Give the lines of the material verbatim, from the first line to the line with "0.004 | -0.0190 |", including both.

====== THE DATA
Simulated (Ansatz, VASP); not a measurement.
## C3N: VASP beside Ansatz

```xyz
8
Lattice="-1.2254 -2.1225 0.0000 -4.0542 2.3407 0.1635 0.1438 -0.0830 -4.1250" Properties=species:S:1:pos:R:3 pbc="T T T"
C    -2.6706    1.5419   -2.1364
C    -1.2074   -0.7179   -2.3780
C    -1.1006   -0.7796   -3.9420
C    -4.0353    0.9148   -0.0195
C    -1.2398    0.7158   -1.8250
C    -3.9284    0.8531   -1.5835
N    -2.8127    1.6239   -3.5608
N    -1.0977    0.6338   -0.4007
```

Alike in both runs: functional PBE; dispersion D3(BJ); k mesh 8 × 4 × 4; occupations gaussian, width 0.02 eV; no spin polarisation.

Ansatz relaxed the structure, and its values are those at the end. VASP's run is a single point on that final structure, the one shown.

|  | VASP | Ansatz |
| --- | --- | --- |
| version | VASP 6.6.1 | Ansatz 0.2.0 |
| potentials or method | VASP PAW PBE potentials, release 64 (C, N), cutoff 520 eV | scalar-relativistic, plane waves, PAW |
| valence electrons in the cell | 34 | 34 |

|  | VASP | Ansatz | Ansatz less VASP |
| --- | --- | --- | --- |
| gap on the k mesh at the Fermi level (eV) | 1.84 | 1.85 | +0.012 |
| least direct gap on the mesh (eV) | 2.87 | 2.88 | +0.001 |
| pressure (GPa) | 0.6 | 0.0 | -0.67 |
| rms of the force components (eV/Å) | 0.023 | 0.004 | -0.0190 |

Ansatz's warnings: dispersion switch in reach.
============

● PROBLEM SOLUTION:
Simulated (Ansatz, VASP); not a measurement.
## C3N: VASP beside Ansatz

```xyz
8
Lattice="-1.2254 -2.1225 0.0000 -4.0542 2.3407 0.1635 0.1438 -0.0830 -4.1250" Properties=species:S:1:pos:R:3 pbc="T T T"
C    -2.6706    1.5419   -2.1364
C    -1.2074   -0.7179   -2.3780
C    -1.1006   -0.7796   -3.9420
C    -4.0353    0.9148   -0.0195
C    -1.2398    0.7158   -1.8250
C    -3.9284    0.8531   -1.5835
N    -2.8127    1.6239   -3.5608
N    -1.0977    0.6338   -0.4007
```

Alike in both runs: functional PBE; dispersion D3(BJ); k mesh 8 × 4 × 4; occupations gaussian, width 0.02 eV; no spin polarisation.

Ansatz relaxed the structure, and its values are those at the end. VASP's run is a single point on that final structure, the one shown.

|  | VASP | Ansatz |
| --- | --- | --- |
| version | VASP 6.6.1 | Ansatz 0.2.0 |
| potentials or method | VASP PAW PBE potentials, release 64 (C, N), cutoff 520 eV | scalar-relativistic, plane waves, PAW |
| valence electrons in the cell | 34 | 34 |

|  | VASP | Ansatz | Ansatz less VASP |
| --- | --- | --- | --- |
| gap on the k mesh at the Fermi level (eV) | 1.84 | 1.85 | +0.012 |
| least direct gap on the mesh (eV) | 2.87 | 2.88 | +0.001 |
| pressure (GPa) | 0.6 | 0.0 | -0.67 |
| rms of the force components (eV/Å) | 0.023 | 0.004 | -0.0190 |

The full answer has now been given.